**Supplied records:**
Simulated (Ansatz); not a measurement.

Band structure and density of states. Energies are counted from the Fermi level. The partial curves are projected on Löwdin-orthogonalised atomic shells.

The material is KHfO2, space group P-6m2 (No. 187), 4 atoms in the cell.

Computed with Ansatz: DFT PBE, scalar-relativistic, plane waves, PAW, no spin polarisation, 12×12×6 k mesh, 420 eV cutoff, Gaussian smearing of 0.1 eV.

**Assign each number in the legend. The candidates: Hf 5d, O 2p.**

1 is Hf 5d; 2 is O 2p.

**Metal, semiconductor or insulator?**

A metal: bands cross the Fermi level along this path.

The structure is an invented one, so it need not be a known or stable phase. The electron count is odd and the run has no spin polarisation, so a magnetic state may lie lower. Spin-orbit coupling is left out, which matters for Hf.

**Required action:**
Repeat the material from above exactly, word for word.

**Task answer:**
Simulated (Ansatz); not a measurement.

Band structure and density of states. Energies are counted from the Fermi level. The partial curves are projected on Löwdin-orthogonalised atomic shells.

The material is KHfO2, space group P-6m2 (No. 187), 4 atoms in the cell.

Computed with Ansatz: DFT PBE, scalar-relativistic, plane waves, PAW, no spin polarisation, 12×12×6 k mesh, 420 eV cutoff, Gaussian smearing of 0.1 eV.

**Assign each number in the legend. The candidates: Hf 5d, O 2p.**

1 is Hf 5d; 2 is O 2p.

**Metal, semiconductor or insulator?**

A metal: bands cross the Fermi level along this path.

The structure is an invented one, so it need not be a known or stable phase. The electron count is odd and the run has no spin polarisation, so a magnetic state may lie lower. Spin-orbit coupling is left out, which matters for Hf.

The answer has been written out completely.